## WORK ITEM
Transcribe the records below exactly, from their first line through the line containing "Solution. B (0.95". Omit every line after it.

BEGIN
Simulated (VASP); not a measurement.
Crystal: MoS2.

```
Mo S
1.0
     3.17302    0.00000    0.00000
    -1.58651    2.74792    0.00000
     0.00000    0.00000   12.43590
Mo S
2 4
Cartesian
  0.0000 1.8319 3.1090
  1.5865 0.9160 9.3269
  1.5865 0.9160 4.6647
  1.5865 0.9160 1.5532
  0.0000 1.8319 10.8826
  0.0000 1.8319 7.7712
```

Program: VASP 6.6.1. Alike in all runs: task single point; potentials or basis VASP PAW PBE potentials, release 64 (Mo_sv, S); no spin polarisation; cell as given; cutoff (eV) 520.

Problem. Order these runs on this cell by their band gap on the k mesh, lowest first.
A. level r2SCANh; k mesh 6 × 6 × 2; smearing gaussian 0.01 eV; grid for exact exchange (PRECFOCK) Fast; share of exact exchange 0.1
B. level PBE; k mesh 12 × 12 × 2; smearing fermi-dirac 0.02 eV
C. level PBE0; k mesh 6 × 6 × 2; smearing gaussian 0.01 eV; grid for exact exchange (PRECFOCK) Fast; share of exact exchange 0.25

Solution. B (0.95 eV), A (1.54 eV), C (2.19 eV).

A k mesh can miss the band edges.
END

## PROBLEM SOLUTION
Simulated (VASP); not a measurement.
Crystal: MoS2.

```
Mo S
1.0
     3.17302    0.00000    0.00000
    -1.58651    2.74792    0.00000
     0.00000    0.00000   12.43590
Mo S
2 4
Cartesian
  0.0000 1.8319 3.1090
  1.5865 0.9160 9.3269
  1.5865 0.9160 4.6647
  1.5865 0.9160 1.5532
  0.0000 1.8319 10.8826
  0.0000 1.8319 7.7712
```

Program: VASP 6.6.1. Alike in all runs: task single point; potentials or basis VASP PAW PBE potentials, release 64 (Mo_sv, S); no spin polarisation; cell as given; cutoff (eV) 520.

Problem. Order these runs on this cell by their band gap on the k mesh, lowest first.
A. level r2SCANh; k mesh 6 × 6 × 2; smearing gaussian 0.01 eV; grid for exact exchange (PRECFOCK) Fast; share of exact exchange 0.1
B. level PBE; k mesh 12 × 12 × 2; smearing fermi-dirac 0.02 eV
C. level PBE0; k mesh 6 × 6 × 2; smearing gaussian 0.01 eV; grid for exact exchange (PRECFOCK) Fast; share of exact exchange 0.25

Solution. B (0.95 eV), A (1.54 eV), C (2.19 eV).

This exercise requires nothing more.